*RECORDS SHOWN:*
╭──

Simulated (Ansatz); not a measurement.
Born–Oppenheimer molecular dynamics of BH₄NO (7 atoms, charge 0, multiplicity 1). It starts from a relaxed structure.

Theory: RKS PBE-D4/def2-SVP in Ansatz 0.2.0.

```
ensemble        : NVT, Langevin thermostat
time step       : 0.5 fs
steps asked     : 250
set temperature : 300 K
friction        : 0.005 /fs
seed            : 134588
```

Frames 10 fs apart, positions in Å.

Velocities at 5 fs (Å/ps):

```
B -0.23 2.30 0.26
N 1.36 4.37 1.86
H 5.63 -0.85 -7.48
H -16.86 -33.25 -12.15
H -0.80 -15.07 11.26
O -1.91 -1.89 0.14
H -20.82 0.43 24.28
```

╰──

*TASK ITEM:*
The reply should consist solely of the lines of the data, exact, from the opening line through the line with "Frames 10 fs apart, positions in Å.", inclusive.

*SOLUTION:*
Simulated (Ansatz); not a measurement.
Born–Oppenheimer molecular dynamics of BH₄NO (7 atoms, charge 0, multiplicity 1). It starts from a relaxed structure.

Theory: RKS PBE-D4/def2-SVP in Ansatz 0.2.0.

```
ensemble        : NVT, Langevin thermostat
time step       : 0.5 fs
steps asked     : 250
set temperature : 300 K
friction        : 0.005 /fs
seed            : 134588
```

Frames 10 fs apart, positions in Å.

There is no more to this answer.